INFORMATION PROVIDED:

-.-.-

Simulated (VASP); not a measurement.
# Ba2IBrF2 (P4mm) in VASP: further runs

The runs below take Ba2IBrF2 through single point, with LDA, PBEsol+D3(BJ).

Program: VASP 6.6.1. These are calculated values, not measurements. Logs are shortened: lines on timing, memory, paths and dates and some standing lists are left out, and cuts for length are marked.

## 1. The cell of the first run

-.-.-

WORK INSTRUCTION: Restate word for word the lines in the material above from the one with "The runs below" to the one with "Program: VASP 6.6.1."; both of those lines count, and nothing else does.

EXERCISE RESULT:
The runs below take Ba2IBrF2 through single point, with LDA, PBEsol+D3(BJ).

Program: VASP 6.6.1. These are calculated values, not measurements. Logs are shortened: lines on timing, memory, paths and dates and some standing lists are left out, and cuts for length are marked.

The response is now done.